ASSIGNED TASK
Every line in the data below from the one containing "-543.0 mb) on Sb?" down to the one containing "46.6, 77.5 MHz.", both included, must be retyped exactly; no other line is to appear.

ENTRIES PROVIDED
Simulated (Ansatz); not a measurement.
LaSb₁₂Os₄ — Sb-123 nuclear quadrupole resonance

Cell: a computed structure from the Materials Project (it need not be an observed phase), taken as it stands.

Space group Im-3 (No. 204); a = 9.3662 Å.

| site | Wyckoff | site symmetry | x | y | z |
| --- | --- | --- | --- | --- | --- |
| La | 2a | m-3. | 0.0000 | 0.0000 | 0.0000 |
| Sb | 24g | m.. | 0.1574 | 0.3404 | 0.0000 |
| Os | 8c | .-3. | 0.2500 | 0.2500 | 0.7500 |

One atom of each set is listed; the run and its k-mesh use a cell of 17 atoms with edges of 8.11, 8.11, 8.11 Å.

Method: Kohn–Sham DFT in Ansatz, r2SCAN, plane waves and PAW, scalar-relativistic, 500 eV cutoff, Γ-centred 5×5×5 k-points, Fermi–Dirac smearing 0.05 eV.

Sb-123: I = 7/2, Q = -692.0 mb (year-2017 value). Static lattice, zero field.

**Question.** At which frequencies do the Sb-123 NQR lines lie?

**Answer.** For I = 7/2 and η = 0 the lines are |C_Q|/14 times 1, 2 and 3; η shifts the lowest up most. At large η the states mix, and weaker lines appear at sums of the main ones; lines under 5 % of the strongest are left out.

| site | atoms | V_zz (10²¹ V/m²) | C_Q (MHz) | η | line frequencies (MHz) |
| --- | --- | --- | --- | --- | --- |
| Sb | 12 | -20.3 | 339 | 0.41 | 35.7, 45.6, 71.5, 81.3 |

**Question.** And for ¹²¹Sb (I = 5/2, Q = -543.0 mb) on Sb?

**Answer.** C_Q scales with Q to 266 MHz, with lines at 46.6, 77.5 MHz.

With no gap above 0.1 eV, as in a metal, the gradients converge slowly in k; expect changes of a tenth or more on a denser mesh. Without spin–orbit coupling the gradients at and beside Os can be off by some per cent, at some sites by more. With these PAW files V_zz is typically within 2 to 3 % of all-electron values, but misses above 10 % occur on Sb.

ANSWER SECTION
**Question.** And for ¹²¹Sb (I = 5/2, Q = -543.0 mb) on Sb?

**Answer.** C_Q scales with Q to 266 MHz, with lines at 46.6, 77.5 MHz.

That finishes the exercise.